- Opening Delimiter -
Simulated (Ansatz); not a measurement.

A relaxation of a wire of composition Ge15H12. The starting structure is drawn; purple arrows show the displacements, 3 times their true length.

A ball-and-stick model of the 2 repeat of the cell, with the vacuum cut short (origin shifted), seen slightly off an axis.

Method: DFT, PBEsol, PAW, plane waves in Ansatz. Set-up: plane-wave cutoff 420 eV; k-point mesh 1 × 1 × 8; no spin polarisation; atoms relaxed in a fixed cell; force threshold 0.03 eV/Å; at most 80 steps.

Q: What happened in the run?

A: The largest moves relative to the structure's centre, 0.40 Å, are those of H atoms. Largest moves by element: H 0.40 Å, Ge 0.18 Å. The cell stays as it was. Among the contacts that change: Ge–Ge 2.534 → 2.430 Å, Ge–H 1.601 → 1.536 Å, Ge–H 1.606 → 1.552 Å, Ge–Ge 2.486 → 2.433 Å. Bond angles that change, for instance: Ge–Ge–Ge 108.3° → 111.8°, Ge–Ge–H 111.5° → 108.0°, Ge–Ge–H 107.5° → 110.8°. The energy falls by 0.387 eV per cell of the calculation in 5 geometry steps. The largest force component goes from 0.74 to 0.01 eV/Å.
- Closing Delimiter -

[Action item] Starting at the line that has "Method: DFT, PBEsol, PAW, plane" in the records above, restate word for word every line until the one that has "Q: What happened in the run?", and include that one as well.

[Written answer]
Method: DFT, PBEsol, PAW, plane waves in Ansatz. Set-up: plane-wave cutoff 420 eV; k-point mesh 1 × 1 × 8; no spin polarisation; atoms relaxed in a fixed cell; force threshold 0.03 eV/Å; at most 80 steps.

Q: What happened in the run?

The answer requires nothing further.